- - - - - - -

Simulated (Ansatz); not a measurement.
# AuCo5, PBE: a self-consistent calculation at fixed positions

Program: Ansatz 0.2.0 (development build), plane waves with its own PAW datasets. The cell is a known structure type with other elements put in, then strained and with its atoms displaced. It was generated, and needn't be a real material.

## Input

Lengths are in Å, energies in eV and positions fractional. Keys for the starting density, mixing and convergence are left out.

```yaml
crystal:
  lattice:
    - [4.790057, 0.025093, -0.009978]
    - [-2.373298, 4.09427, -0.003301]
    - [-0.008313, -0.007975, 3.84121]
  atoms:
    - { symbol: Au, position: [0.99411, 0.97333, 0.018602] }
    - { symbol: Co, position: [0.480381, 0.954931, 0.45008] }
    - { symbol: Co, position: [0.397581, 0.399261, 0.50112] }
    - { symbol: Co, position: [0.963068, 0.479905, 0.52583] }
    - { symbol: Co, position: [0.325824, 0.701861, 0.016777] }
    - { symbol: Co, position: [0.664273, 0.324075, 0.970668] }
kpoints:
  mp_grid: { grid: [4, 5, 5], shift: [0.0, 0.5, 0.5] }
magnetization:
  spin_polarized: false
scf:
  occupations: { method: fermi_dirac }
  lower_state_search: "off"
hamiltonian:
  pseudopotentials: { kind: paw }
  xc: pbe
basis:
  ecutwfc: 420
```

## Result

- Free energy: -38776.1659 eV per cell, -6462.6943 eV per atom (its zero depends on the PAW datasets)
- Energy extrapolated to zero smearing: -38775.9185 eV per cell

- - - - - - -

Print again the lines of the entries above that fall between the line holding "Program: Ansatz 0.2.0" and the line holding "- Free energy: -38776.1659", inclusive, exactly as they stand.

Program: Ansatz 0.2.0 (development build), plane waves with its own PAW datasets. The cell is a known structure type with other elements put in, then strained and with its atoms displaced. It was generated, and needn't be a real material.

## Input

Lengths are in Å, energies in eV and positions fractional. Keys for the starting density, mixing and convergence are left out.

```yaml
crystal:
  lattice:
    - [4.790057, 0.025093, -0.009978]
    - [-2.373298, 4.09427, -0.003301]
    - [-0.008313, -0.007975, 3.84121]
  atoms:
    - { symbol: Au, position: [0.99411, 0.97333, 0.018602] }
    - { symbol: Co, position: [0.480381, 0.954931, 0.45008] }
    - { symbol: Co, position: [0.397581, 0.399261, 0.50112] }
    - { symbol: Co, position: [0.963068, 0.479905, 0.52583] }
    - { symbol: Co, position: [0.325824, 0.701861, 0.016777] }
    - { symbol: Co, position: [0.664273, 0.324075, 0.970668] }
kpoints:
  mp_grid: { grid: [4, 5, 5], shift: [0.0, 0.5, 0.5] }
magnetization:
  spin_polarized: false
scf:
  occupations: { method: fermi_dirac }
  lower_state_search: "off"
hamiltonian:
  pseudopotentials: { kind: paw }
  xc: pbe
basis:
  ecutwfc: 420
```

## Result

- Free energy: -38776.1659 eV per cell, -6462.6943 eV per atom (its zero depends on the PAW datasets)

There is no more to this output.